*Assignment*: Copy the records below exactly as they appear.

*Given information*:
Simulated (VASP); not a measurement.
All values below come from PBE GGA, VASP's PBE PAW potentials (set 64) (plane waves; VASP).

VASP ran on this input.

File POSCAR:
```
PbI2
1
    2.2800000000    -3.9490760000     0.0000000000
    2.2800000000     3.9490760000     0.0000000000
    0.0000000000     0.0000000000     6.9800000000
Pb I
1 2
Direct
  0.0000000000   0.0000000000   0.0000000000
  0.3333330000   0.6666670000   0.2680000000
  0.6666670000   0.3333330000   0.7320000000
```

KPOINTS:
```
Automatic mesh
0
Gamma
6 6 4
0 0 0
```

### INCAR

*Answer space*:
Simulated (VASP); not a measurement.
All values below come from PBE GGA, VASP's PBE PAW potentials (set 64) (plane waves; VASP).

VASP ran on this input.

File POSCAR:
```
PbI2
1
    2.2800000000    -3.9490760000     0.0000000000
    2.2800000000     3.9490760000     0.0000000000
    0.0000000000     0.0000000000     6.9800000000
Pb I
1 2
Direct
  0.0000000000   0.0000000000   0.0000000000
  0.3333330000   0.6666670000   0.2680000000
  0.6666670000   0.3333330000   0.7320000000
```

KPOINTS:
```
Automatic mesh
0
Gamma
6 6 4
0 0 0
```

### INCAR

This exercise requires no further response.